Write out exactly the lines from the first line of the records below through the line that contains "# In, a composed", and stop there.

──────────

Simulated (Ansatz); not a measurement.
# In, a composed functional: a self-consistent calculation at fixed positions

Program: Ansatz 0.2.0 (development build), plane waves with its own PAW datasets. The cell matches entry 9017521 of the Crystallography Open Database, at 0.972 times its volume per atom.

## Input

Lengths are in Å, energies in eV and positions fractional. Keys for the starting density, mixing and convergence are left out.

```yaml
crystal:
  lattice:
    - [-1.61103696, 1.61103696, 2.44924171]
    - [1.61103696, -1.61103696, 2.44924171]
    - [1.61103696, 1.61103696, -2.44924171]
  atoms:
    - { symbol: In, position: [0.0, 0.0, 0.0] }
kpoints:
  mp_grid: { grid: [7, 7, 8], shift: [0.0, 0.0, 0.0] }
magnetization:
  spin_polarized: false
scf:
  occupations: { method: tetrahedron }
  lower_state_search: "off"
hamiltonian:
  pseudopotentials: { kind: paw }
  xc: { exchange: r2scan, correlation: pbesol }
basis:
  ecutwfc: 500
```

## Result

──────────

**Result:**
Simulated (Ansatz); not a measurement.
# In, a composed functional: a self-consistent calculation at fixed positions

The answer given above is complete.